Only the lines from the top of the material through the line containing "- Spin: not polarised" should be restated, each one exactly.

(Input data Opens)

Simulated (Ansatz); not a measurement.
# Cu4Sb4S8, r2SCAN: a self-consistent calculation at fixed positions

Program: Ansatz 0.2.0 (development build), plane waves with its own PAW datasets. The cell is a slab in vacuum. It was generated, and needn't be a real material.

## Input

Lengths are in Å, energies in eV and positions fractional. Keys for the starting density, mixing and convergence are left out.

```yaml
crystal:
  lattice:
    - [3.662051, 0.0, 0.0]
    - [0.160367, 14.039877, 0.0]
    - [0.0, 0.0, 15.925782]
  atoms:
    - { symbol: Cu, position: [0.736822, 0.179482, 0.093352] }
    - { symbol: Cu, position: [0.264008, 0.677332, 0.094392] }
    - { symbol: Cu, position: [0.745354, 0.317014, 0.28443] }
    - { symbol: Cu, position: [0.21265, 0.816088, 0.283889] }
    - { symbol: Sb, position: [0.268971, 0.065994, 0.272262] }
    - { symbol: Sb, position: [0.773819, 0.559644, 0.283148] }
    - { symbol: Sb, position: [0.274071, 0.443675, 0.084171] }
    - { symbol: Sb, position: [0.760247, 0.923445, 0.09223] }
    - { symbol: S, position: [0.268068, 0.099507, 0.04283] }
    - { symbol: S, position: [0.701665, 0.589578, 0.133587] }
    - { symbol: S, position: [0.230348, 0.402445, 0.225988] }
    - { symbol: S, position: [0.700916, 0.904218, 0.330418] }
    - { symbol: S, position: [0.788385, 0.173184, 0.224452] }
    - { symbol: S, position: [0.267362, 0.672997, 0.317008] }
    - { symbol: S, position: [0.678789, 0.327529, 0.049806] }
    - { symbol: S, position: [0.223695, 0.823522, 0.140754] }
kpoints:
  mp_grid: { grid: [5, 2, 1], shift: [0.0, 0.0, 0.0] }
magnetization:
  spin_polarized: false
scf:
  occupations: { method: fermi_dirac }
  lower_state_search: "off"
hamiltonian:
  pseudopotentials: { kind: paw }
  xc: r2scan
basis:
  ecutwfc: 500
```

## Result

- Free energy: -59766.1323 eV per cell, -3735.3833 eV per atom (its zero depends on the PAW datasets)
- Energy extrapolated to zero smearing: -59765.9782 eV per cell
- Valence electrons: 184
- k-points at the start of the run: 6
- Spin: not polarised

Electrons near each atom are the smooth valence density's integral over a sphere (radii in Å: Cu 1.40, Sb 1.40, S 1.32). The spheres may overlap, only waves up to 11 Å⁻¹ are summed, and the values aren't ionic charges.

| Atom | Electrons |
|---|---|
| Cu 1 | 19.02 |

(Input data Closes)

> _Response area_
Simulated (Ansatz); not a measurement.
# Cu4Sb4S8, r2SCAN: a self-consistent calculation at fixed positions

Program: Ansatz 0.2.0 (development build), plane waves with its own PAW datasets. The cell is a slab in vacuum. It was generated, and needn't be a real material.

## Input

Lengths are in Å, energies in eV and positions fractional. Keys for the starting density, mixing and convergence are left out.

```yaml
crystal:
  lattice:
    - [3.662051, 0.0, 0.0]
    - [0.160367, 14.039877, 0.0]
    - [0.0, 0.0, 15.925782]
  atoms:
    - { symbol: Cu, position: [0.736822, 0.179482, 0.093352] }
    - { symbol: Cu, position: [0.264008, 0.677332, 0.094392] }
    - { symbol: Cu, position: [0.745354, 0.317014, 0.28443] }
    - { symbol: Cu, position: [0.21265, 0.816088, 0.283889] }
    - { symbol: Sb, position: [0.268971, 0.065994, 0.272262] }
    - { symbol: Sb, position: [0.773819, 0.559644, 0.283148] }
    - { symbol: Sb, position: [0.274071, 0.443675, 0.084171] }
    - { symbol: Sb, position: [0.760247, 0.923445, 0.09223] }
    - { symbol: S, position: [0.268068, 0.099507, 0.04283] }
    - { symbol: S, position: [0.701665, 0.589578, 0.133587] }
    - { symbol: S, position: [0.230348, 0.402445, 0.225988] }
    - { symbol: S, position: [0.700916, 0.904218, 0.330418] }
    - { symbol: S, position: [0.788385, 0.173184, 0.224452] }
    - { symbol: S, position: [0.267362, 0.672997, 0.317008] }
    - { symbol: S, position: [0.678789, 0.327529, 0.049806] }
    - { symbol: S, position: [0.223695, 0.823522, 0.140754] }
kpoints:
  mp_grid: { grid: [5, 2, 1], shift: [0.0, 0.0, 0.0] }
magnetization:
  spin_polarized: false
scf:
  occupations: { method: fermi_dirac }
  lower_state_search: "off"
hamiltonian:
  pseudopotentials: { kind: paw }
  xc: r2scan
basis:
  ecutwfc: 500
```

## Result

- Free energy: -59766.1323 eV per cell, -3735.3833 eV per atom (its zero depends on the PAW datasets)
- Energy extrapolated to zero smearing: -59765.9782 eV per cell
- Valence electrons: 184
- k-points at the start of the run: 6
- Spin: not polarised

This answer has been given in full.